Set down, exactly as written, every line from the top of the records below to the line containing "- Ca (fcc), work function (eV): 2.68", both ends included, and no others.

++++++

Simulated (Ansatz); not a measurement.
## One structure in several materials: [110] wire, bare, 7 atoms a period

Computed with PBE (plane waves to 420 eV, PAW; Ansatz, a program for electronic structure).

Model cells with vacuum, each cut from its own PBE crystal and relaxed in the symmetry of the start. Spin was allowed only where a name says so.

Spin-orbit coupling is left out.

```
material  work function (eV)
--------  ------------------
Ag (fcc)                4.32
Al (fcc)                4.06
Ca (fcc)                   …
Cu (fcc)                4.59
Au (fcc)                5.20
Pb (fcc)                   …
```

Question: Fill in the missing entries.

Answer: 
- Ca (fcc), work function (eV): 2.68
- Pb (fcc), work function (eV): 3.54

++++++

## Task response
Simulated (Ansatz); not a measurement.
## One structure in several materials: [110] wire, bare, 7 atoms a period

Computed with PBE (plane waves to 420 eV, PAW; Ansatz, a program for electronic structure).

Model cells with vacuum, each cut from its own PBE crystal and relaxed in the symmetry of the start. Spin was allowed only where a name says so.

Spin-orbit coupling is left out.

```
material  work function (eV)
--------  ------------------
Ag (fcc)                4.32
Al (fcc)                4.06
Ca (fcc)                   …
Cu (fcc)                4.59
Au (fcc)                5.20
Pb (fcc)                   …
```

Question: Fill in the missing entries.

Answer: 
- Ca (fcc), work function (eV): 2.68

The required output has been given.